- **DATASET EXTRACT**
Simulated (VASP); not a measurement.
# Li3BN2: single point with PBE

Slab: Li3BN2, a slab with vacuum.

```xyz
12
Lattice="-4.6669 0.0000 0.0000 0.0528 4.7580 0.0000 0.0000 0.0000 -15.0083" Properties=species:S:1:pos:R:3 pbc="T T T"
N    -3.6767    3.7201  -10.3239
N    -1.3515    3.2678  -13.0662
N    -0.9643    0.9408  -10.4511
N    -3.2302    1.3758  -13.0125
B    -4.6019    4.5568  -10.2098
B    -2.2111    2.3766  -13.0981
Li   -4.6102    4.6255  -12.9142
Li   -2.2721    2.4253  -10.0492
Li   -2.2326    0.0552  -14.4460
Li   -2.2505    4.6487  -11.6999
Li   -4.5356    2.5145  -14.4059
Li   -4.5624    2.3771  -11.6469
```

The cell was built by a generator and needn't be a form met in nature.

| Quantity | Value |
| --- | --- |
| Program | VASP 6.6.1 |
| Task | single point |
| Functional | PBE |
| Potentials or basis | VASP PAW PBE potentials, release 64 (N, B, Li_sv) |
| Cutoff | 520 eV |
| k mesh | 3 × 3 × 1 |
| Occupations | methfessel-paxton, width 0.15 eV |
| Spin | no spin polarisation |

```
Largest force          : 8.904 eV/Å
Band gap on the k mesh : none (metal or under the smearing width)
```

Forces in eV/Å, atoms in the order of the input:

- **BRIEF**
Would you print each line of the listing again, unaltered?

- **RESPONSE BOX**
Simulated (VASP); not a measurement.
# Li3BN2: single point with PBE

Slab: Li3BN2, a slab with vacuum.

```xyz
12
Lattice="-4.6669 0.0000 0.0000 0.0528 4.7580 0.0000 0.0000 0.0000 -15.0083" Properties=species:S:1:pos:R:3 pbc="T T T"
N    -3.6767    3.7201  -10.3239
N    -1.3515    3.2678  -13.0662
N    -0.9643    0.9408  -10.4511
N    -3.2302    1.3758  -13.0125
B    -4.6019    4.5568  -10.2098
B    -2.2111    2.3766  -13.0981
Li   -4.6102    4.6255  -12.9142
Li   -2.2721    2.4253  -10.0492
Li   -2.2326    0.0552  -14.4460
Li   -2.2505    4.6487  -11.6999
Li   -4.5356    2.5145  -14.4059
Li   -4.5624    2.3771  -11.6469
```

The cell was built by a generator and needn't be a form met in nature.

| Quantity | Value |
| --- | --- |
| Program | VASP 6.6.1 |
| Task | single point |
| Functional | PBE |
| Potentials or basis | VASP PAW PBE potentials, release 64 (N, B, Li_sv) |
| Cutoff | 520 eV |
| k mesh | 3 × 3 × 1 |
| Occupations | methfessel-paxton, width 0.15 eV |
| Spin | no spin polarisation |

```
Largest force          : 8.904 eV/Å
Band gap on the k mesh : none (metal or under the smearing width)
```

Forces in eV/Å, atoms in the order of the input:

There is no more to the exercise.